─── DATA SECTION

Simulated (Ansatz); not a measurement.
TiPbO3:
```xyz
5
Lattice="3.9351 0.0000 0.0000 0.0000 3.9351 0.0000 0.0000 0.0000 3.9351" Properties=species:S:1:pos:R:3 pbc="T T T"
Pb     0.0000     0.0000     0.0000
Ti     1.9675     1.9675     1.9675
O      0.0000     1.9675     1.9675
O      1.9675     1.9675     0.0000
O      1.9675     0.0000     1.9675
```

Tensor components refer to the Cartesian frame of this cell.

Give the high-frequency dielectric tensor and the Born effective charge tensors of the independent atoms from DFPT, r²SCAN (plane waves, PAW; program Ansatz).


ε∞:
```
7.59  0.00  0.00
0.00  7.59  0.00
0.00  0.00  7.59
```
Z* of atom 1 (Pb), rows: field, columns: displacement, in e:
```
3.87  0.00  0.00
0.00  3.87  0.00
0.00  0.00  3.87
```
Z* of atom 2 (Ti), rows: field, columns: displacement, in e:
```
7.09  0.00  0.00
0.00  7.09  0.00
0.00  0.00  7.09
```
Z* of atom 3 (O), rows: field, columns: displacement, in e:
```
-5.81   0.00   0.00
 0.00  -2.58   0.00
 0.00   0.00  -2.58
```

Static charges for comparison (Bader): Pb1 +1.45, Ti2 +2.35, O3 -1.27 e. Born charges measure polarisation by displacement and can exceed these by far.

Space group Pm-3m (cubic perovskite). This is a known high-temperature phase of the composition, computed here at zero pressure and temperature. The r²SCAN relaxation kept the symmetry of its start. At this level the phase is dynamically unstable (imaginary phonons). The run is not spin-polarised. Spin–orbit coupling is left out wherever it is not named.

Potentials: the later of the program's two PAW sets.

──────

◆ **ACTIVITY**: What are the lines above, starting at the one with "Z* of atom 1" and ending at the one with "Space group Pm-3m"? Give them again exactly, and only them.

◆ **PROBLEM SOLUTION**:
Z* of atom 1 (Pb), rows: field, columns: displacement, in e:
```
3.87  0.00  0.00
0.00  3.87  0.00
0.00  0.00  3.87
```
Z* of atom 2 (Ti), rows: field, columns: displacement, in e:
```
7.09  0.00  0.00
0.00  7.09  0.00
0.00  0.00  7.09
```
Z* of atom 3 (O), rows: field, columns: displacement, in e:
```
-5.81   0.00   0.00
 0.00  -2.58   0.00
 0.00   0.00  -2.58
```

Static charges for comparison (Bader): Pb1 +1.45, Ti2 +2.35, O3 -1.27 e. Born charges measure polarisation by displacement and can exceed these by far.

Space group Pm-3m (cubic perovskite). This is a known high-temperature phase of the composition, computed here at zero pressure and temperature. The r²SCAN relaxation kept the symmetry of its start. At this level the phase is dynamically unstable (imaginary phonons). The run is not spin-polarised. Spin–orbit coupling is left out wherever it is not named.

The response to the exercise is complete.